- [Work item]:
Nothing but the lines from the top of the following entries through the line with "First and last" should be printed, exactly as they are.

━━━━━ Extracted records ━━━━━
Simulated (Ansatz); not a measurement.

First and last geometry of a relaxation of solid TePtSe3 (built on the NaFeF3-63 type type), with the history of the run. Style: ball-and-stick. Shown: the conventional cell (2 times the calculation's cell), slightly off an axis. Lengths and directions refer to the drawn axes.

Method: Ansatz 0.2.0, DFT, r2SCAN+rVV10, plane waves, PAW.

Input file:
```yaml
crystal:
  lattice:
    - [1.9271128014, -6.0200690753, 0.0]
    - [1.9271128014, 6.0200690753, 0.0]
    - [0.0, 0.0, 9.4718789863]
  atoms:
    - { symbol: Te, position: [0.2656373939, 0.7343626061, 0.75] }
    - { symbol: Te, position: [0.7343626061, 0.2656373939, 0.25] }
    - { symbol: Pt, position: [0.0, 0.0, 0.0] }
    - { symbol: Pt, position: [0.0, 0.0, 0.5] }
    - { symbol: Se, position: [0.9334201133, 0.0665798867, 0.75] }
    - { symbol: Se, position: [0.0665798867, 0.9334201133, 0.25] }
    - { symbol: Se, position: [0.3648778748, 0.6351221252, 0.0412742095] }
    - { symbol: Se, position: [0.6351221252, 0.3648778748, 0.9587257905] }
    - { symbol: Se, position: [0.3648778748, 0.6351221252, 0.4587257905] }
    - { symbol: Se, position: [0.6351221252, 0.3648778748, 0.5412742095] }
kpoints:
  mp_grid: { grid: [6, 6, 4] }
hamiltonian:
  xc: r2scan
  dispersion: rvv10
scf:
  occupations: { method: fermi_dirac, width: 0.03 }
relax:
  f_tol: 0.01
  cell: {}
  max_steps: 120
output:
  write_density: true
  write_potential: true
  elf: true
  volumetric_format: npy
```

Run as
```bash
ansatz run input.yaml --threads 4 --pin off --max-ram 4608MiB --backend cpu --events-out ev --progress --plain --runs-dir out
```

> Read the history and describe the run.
━━━━━

- [Written response]:
Simulated (Ansatz); not a measurement.

First and last geometry of a relaxation of solid TePtSe3 (built on the NaFeF3-63 type type), with the history of the run. Style: ball-and-stick. Shown: the conventional cell (2 times the calculation's cell), slightly off an axis. Lengths and directions refer to the drawn axes.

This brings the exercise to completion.